> [Activity]: Produce an exact copy of the lines below, starting at the first and ending with the line containing "It starts at".

—————

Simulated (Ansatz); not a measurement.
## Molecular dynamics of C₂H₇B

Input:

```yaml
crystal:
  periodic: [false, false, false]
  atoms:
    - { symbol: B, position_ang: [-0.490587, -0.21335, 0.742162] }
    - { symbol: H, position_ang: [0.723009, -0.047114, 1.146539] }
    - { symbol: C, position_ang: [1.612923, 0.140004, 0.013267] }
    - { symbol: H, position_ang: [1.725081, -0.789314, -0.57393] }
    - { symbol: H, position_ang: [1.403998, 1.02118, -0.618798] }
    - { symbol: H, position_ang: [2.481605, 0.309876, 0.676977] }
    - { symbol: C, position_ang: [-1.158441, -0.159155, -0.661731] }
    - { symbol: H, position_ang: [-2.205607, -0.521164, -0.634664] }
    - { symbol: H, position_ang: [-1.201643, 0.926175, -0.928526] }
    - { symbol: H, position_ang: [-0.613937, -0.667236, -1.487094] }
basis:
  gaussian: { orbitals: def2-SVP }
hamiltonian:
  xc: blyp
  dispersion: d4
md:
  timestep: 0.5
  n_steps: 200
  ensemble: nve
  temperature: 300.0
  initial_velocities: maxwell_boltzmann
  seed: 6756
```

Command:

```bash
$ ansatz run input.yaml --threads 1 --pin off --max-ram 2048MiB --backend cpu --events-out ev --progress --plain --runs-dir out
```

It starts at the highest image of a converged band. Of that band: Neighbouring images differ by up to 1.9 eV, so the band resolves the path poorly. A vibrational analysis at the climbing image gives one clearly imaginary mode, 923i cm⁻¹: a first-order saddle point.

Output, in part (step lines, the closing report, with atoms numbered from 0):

—————

> [Expected answer]:
Simulated (Ansatz); not a measurement.
## Molecular dynamics of C₂H₇B

Input:

```yaml
crystal:
  periodic: [false, false, false]
  atoms:
    - { symbol: B, position_ang: [-0.490587, -0.21335, 0.742162] }
    - { symbol: H, position_ang: [0.723009, -0.047114, 1.146539] }
    - { symbol: C, position_ang: [1.612923, 0.140004, 0.013267] }
    - { symbol: H, position_ang: [1.725081, -0.789314, -0.57393] }
    - { symbol: H, position_ang: [1.403998, 1.02118, -0.618798] }
    - { symbol: H, position_ang: [2.481605, 0.309876, 0.676977] }
    - { symbol: C, position_ang: [-1.158441, -0.159155, -0.661731] }
    - { symbol: H, position_ang: [-2.205607, -0.521164, -0.634664] }
    - { symbol: H, position_ang: [-1.201643, 0.926175, -0.928526] }
    - { symbol: H, position_ang: [-0.613937, -0.667236, -1.487094] }
basis:
  gaussian: { orbitals: def2-SVP }
hamiltonian:
  xc: blyp
  dispersion: d4
md:
  timestep: 0.5
  n_steps: 200
  ensemble: nve
  temperature: 300.0
  initial_velocities: maxwell_boltzmann
  seed: 6756
```

Command:

```bash
$ ansatz run input.yaml --threads 1 --pin off --max-ram 2048MiB --backend cpu --events-out ev --progress --plain --runs-dir out
```

It starts at the highest image of a converged band. Of that band: Neighbouring images differ by up to 1.9 eV, so the band resolves the path poorly. A vibrational analysis at the climbing image gives one clearly imaginary mode, 923i cm⁻¹: a first-order saddle point.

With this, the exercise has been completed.